## Data:
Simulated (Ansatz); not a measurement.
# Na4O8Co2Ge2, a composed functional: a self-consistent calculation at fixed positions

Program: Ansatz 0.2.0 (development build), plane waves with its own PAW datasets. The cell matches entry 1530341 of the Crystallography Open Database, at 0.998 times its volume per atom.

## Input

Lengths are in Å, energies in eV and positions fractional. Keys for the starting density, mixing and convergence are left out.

## Task item:
After reading the entries, reproduce every one of them exactly.

## Written reply:
Simulated (Ansatz); not a measurement.
# Na4O8Co2Ge2, a composed functional: a self-consistent calculation at fixed positions

Program: Ansatz 0.2.0 (development build), plane waves with its own PAW datasets. The cell matches entry 1530341 of the Crystallography Open Database, at 0.998 times its volume per atom.

## Input

Lengths are in Å, energies in eV and positions fractional. Keys for the starting density, mixing and convergence are left out.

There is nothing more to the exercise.